* Activity
Can you transcribe every record below exactly as it appears?

* Dataset extract
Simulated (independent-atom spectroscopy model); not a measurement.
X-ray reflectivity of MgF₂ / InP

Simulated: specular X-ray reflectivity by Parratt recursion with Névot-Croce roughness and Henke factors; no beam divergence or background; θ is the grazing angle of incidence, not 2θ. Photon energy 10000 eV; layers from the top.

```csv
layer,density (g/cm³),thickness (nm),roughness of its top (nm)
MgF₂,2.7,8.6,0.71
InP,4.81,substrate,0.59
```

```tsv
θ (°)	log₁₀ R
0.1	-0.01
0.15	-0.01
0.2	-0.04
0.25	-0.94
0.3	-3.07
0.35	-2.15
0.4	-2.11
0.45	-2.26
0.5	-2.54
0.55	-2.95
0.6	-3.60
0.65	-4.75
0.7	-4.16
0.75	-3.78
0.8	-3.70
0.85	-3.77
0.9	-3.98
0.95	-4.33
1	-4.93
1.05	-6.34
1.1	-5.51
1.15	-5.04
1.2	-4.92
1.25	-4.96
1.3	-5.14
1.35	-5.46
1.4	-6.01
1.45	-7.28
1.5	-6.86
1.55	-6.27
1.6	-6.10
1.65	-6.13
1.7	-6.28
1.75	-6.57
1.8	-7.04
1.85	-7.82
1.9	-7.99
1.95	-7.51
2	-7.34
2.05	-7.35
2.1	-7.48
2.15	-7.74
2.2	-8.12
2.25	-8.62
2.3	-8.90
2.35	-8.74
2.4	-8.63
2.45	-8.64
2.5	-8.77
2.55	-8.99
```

* Written reply
Simulated (independent-atom spectroscopy model); not a measurement.
X-ray reflectivity of MgF₂ / InP

Simulated: specular X-ray reflectivity by Parratt recursion with Névot-Croce roughness and Henke factors; no beam divergence or background; θ is the grazing angle of incidence, not 2θ. Photon energy 10000 eV; layers from the top.

```csv
layer,density (g/cm³),thickness (nm),roughness of its top (nm)
MgF₂,2.7,8.6,0.71
InP,4.81,substrate,0.59
```

```tsv
θ (°)	log₁₀ R
0.1	-0.01
0.15	-0.01
0.2	-0.04
0.25	-0.94
0.3	-3.07
0.35	-2.15
0.4	-2.11
0.45	-2.26
0.5	-2.54
0.55	-2.95
0.6	-3.60
0.65	-4.75
0.7	-4.16
0.75	-3.78
0.8	-3.70
0.85	-3.77
0.9	-3.98
0.95	-4.33
1	-4.93
1.05	-6.34
1.1	-5.51
1.15	-5.04
1.2	-4.92
1.25	-4.96
1.3	-5.14
1.35	-5.46
1.4	-6.01
1.45	-7.28
1.5	-6.86
1.55	-6.27
1.6	-6.10
1.65	-6.13
1.7	-6.28
1.75	-6.57
1.8	-7.04
1.85	-7.82
1.9	-7.99
1.95	-7.51
2	-7.34
2.05	-7.35
2.1	-7.48
2.15	-7.74
2.2	-8.12
2.25	-8.62
2.3	-8.90
2.35	-8.74
2.4	-8.63
2.45	-8.64
2.5	-8.77
2.55	-8.99
```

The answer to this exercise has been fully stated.